Content starts

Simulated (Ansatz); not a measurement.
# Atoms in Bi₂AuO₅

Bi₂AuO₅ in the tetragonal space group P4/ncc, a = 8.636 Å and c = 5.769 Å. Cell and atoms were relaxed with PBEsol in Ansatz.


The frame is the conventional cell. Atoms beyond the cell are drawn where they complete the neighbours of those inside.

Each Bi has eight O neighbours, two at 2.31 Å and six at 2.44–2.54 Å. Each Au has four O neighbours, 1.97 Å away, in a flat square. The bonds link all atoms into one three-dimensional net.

Content ends

WORK TASK: Return the listing exactly as it was given to you, with every line intact.

EXERCISE ANSWER:
Simulated (Ansatz); not a measurement.
# Atoms in Bi₂AuO₅

Bi₂AuO₅ in the tetragonal space group P4/ncc, a = 8.636 Å and c = 5.769 Å. Cell and atoms were relaxed with PBEsol in Ansatz.


The frame is the conventional cell. Atoms beyond the cell are drawn where they complete the neighbours of those inside.

Each Bi has eight O neighbours, two at 2.31 Å and six at 2.44–2.54 Å. Each Au has four O neighbours, 1.97 Å away, in a flat square. The bonds link all atoms into one three-dimensional net.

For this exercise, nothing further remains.